→ **RECORDED DATA**
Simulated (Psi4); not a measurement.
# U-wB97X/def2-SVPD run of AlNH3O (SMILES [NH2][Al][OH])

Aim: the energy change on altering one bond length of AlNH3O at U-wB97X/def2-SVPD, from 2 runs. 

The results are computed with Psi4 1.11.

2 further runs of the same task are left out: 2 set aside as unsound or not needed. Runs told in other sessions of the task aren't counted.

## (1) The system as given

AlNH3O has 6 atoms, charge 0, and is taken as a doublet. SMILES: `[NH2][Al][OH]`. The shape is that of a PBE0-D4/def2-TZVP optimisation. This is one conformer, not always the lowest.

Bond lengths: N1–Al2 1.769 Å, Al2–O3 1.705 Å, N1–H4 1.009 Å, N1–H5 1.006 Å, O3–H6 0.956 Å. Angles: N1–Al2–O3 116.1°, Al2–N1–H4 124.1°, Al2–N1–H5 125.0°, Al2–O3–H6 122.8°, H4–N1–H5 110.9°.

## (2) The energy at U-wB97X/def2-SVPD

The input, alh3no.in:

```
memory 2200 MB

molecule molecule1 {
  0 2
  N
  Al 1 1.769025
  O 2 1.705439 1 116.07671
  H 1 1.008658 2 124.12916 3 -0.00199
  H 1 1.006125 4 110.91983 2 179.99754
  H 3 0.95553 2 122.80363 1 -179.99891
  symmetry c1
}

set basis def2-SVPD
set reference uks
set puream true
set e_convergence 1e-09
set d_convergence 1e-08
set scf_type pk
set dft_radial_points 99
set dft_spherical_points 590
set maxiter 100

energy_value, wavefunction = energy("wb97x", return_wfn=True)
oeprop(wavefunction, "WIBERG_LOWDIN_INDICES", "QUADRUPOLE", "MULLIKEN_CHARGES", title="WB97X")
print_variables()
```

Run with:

→ **REQUIRED ACTION**
Transcribe, exactly and completely, all of the entries.

→ **EXPECTED ANSWER**
Simulated (Psi4); not a measurement.
# U-wB97X/def2-SVPD run of AlNH3O (SMILES [NH2][Al][OH])

Aim: the energy change on altering one bond length of AlNH3O at U-wB97X/def2-SVPD, from 2 runs. 

The results are computed with Psi4 1.11.

2 further runs of the same task are left out: 2 set aside as unsound or not needed. Runs told in other sessions of the task aren't counted.

## (1) The system as given

AlNH3O has 6 atoms, charge 0, and is taken as a doublet. SMILES: `[NH2][Al][OH]`. The shape is that of a PBE0-D4/def2-TZVP optimisation. This is one conformer, not always the lowest.

Bond lengths: N1–Al2 1.769 Å, Al2–O3 1.705 Å, N1–H4 1.009 Å, N1–H5 1.006 Å, O3–H6 0.956 Å. Angles: N1–Al2–O3 116.1°, Al2–N1–H4 124.1°, Al2–N1–H5 125.0°, Al2–O3–H6 122.8°, H4–N1–H5 110.9°.

## (2) The energy at U-wB97X/def2-SVPD

The input, alh3no.in:

```
memory 2200 MB

molecule molecule1 {
  0 2
  N
  Al 1 1.769025
  O 2 1.705439 1 116.07671
  H 1 1.008658 2 124.12916 3 -0.00199
  H 1 1.006125 4 110.91983 2 179.99754
  H 3 0.95553 2 122.80363 1 -179.99891
  symmetry c1
}

set basis def2-SVPD
set reference uks
set puream true
set e_convergence 1e-09
set d_convergence 1e-08
set scf_type pk
set dft_radial_points 99
set dft_spherical_points 590
set maxiter 100

energy_value, wavefunction = energy("wb97x", return_wfn=True)
oeprop(wavefunction, "WIBERG_LOWDIN_INDICES", "QUADRUPOLE", "MULLIKEN_CHARGES", title="WB97X")
print_variables()
```

Run with:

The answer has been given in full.